## Task item
Only one stretch of the data below is needed. Output the lines from the one with "- Functional: PBE" up to and including the one with "0.07 | 72.92 |", exactly as they stand.

Data listing section start
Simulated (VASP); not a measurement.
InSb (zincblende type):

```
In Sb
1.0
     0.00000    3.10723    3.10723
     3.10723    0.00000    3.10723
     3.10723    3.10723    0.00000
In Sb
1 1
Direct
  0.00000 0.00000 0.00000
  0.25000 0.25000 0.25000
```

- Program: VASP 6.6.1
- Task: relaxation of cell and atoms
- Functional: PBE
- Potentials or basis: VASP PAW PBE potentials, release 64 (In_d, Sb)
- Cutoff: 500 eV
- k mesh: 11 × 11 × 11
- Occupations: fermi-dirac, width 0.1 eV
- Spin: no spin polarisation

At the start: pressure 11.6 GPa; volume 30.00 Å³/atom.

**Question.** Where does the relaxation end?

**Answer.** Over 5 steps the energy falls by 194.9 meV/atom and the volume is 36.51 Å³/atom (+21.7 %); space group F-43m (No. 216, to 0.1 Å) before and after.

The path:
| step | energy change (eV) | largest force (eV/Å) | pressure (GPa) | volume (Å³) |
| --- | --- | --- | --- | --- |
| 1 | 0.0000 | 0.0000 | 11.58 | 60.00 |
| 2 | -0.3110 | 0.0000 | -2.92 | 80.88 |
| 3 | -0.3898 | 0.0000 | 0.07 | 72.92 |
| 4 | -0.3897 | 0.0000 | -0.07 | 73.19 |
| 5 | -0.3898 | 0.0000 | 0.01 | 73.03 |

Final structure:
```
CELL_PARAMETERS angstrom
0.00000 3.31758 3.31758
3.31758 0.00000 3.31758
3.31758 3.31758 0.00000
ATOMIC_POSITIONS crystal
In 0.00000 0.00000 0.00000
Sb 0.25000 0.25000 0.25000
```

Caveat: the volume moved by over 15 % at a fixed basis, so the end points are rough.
Data listing section end

## Answer area
- Functional: PBE
- Potentials or basis: VASP PAW PBE potentials, release 64 (In_d, Sb)
- Cutoff: 500 eV
- k mesh: 11 × 11 × 11
- Occupations: fermi-dirac, width 0.1 eV
- Spin: no spin polarisation

At the start: pressure 11.6 GPa; volume 30.00 Å³/atom.

**Question.** Where does the relaxation end?

**Answer.** Over 5 steps the energy falls by 194.9 meV/atom and the volume is 36.51 Å³/atom (+21.7 %); space group F-43m (No. 216, to 0.1 Å) before and after.

The path:
| step | energy change (eV) | largest force (eV/Å) | pressure (GPa) | volume (Å³) |
| --- | --- | --- | --- | --- |
| 1 | 0.0000 | 0.0000 | 11.58 | 60.00 |
| 2 | -0.3110 | 0.0000 | -2.92 | 80.88 |
| 3 | -0.3898 | 0.0000 | 0.07 | 72.92 |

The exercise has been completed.